WORK TASK:
Transcribe the records below exactly as written, from the opening line through the line that contains "cell) (Quantum ESPRESSO)**".

STUDY MATERIAL:
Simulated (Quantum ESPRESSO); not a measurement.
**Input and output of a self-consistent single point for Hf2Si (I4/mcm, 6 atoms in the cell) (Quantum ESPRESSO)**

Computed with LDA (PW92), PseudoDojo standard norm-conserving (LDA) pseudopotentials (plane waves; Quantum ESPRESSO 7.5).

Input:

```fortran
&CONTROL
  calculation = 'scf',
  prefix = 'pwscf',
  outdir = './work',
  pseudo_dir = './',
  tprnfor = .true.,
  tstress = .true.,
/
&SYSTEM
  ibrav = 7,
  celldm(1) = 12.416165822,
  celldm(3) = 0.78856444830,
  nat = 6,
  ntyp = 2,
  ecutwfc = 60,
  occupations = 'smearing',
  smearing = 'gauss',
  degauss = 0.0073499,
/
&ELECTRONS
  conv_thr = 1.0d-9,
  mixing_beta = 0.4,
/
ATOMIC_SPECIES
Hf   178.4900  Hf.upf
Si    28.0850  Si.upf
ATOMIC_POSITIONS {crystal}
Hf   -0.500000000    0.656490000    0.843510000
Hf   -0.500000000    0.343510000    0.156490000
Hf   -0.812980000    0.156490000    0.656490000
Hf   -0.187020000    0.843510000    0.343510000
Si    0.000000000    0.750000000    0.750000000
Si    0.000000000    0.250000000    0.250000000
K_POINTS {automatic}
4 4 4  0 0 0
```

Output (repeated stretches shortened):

RESPONSE BOX:
Simulated (Quantum ESPRESSO); not a measurement.
**Input and output of a self-consistent single point for Hf2Si (I4/mcm, 6 atoms in the cell) (Quantum ESPRESSO)**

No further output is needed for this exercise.